• _Dataset content_
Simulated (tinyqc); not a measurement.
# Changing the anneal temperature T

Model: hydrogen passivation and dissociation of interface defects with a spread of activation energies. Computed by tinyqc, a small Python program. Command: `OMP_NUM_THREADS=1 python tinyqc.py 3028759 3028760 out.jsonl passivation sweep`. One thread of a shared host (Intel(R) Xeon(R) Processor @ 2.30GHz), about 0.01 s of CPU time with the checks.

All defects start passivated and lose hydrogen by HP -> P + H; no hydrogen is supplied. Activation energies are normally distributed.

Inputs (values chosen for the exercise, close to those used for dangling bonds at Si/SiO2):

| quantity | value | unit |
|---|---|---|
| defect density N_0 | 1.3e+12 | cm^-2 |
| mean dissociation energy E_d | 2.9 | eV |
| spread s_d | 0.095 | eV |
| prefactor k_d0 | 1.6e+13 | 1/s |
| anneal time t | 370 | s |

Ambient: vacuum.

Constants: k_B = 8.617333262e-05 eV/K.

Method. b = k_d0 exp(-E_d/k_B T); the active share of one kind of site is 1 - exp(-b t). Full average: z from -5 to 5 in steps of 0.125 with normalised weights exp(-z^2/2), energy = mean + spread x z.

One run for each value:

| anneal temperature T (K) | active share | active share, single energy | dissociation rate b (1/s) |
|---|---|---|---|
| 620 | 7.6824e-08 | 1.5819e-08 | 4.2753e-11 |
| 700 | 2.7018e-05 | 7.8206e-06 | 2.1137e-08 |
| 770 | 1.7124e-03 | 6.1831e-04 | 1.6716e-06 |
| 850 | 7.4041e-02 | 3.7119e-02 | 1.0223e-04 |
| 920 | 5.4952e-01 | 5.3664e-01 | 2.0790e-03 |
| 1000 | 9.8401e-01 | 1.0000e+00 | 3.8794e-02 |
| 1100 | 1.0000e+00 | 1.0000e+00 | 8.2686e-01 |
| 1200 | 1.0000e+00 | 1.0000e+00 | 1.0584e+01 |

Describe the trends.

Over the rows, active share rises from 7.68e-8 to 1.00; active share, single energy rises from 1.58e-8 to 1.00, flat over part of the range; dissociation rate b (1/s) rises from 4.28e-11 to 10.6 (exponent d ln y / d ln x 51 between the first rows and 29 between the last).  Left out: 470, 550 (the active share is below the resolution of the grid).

• _Assignment_
Take the lines above from the first through the one containing "# Changing the anneal temperature T" and reproduce them exactly; include nothing else.

• _Your response_
Simulated (tinyqc); not a measurement.
# Changing the anneal temperature T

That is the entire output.